Through the line that contains "System: C3H3N, SMILES [C-]#[N+]C=C.", return the data below exactly, starting at its first line; leave the rest out.

□ □ □ □ □
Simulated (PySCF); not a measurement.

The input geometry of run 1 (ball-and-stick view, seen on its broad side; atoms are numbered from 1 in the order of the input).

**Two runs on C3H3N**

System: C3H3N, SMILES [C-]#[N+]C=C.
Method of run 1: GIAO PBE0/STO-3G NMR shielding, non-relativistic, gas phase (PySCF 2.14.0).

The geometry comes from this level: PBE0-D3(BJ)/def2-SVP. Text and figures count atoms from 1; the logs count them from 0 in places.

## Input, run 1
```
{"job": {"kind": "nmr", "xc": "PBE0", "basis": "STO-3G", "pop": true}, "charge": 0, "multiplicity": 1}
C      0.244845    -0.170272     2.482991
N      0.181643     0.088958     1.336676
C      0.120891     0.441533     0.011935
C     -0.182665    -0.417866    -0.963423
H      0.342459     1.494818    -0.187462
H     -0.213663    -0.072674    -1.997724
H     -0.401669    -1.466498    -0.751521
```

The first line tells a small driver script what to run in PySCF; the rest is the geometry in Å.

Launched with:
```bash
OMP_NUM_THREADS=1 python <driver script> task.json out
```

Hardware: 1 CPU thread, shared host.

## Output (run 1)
□ □ □ □ □

* **Response**:
Simulated (PySCF); not a measurement.

The input geometry of run 1 (ball-and-stick view, seen on its broad side; atoms are numbered from 1 in the order of the input).

**Two runs on C3H3N**

System: C3H3N, SMILES [C-]#[N+]C=C.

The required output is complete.